Below are the records; restate word for word the lines from the first through the one containing "## 2. The energy", and only those.

^^^^

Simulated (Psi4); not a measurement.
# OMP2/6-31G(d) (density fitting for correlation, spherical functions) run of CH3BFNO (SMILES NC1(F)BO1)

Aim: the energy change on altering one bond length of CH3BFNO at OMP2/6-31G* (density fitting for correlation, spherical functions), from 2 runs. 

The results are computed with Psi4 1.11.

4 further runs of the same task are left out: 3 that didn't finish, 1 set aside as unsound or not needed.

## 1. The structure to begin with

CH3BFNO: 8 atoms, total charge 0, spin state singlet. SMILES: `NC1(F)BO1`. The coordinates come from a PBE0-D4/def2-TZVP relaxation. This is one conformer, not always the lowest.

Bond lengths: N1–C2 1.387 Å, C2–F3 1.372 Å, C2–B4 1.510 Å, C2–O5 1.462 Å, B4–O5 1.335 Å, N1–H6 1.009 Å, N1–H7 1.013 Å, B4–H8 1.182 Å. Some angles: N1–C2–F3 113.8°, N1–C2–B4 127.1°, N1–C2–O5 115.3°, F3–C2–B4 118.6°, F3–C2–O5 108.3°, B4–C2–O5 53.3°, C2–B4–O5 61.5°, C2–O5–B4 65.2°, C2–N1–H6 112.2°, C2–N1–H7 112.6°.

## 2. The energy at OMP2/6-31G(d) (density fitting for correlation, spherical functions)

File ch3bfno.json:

^^^^

## TASK SOLUTION:
Simulated (Psi4); not a measurement.
# OMP2/6-31G(d) (density fitting for correlation, spherical functions) run of CH3BFNO (SMILES NC1(F)BO1)

Aim: the energy change on altering one bond length of CH3BFNO at OMP2/6-31G* (density fitting for correlation, spherical functions), from 2 runs. 

The results are computed with Psi4 1.11.

4 further runs of the same task are left out: 3 that didn't finish, 1 set aside as unsound or not needed.

## 1. The structure to begin with

CH3BFNO: 8 atoms, total charge 0, spin state singlet. SMILES: `NC1(F)BO1`. The coordinates come from a PBE0-D4/def2-TZVP relaxation. This is one conformer, not always the lowest.

Bond lengths: N1–C2 1.387 Å, C2–F3 1.372 Å, C2–B4 1.510 Å, C2–O5 1.462 Å, B4–O5 1.335 Å, N1–H6 1.009 Å, N1–H7 1.013 Å, B4–H8 1.182 Å. Some angles: N1–C2–F3 113.8°, N1–C2–B4 127.1°, N1–C2–O5 115.3°, F3–C2–B4 118.6°, F3–C2–O5 108.3°, B4–C2–O5 53.3°, C2–B4–O5 61.5°, C2–O5–B4 65.2°, C2–N1–H6 112.2°, C2–N1–H7 112.6°.

## 2. The energy at OMP2/6-31G(d) (density fitting for correlation, spherical functions)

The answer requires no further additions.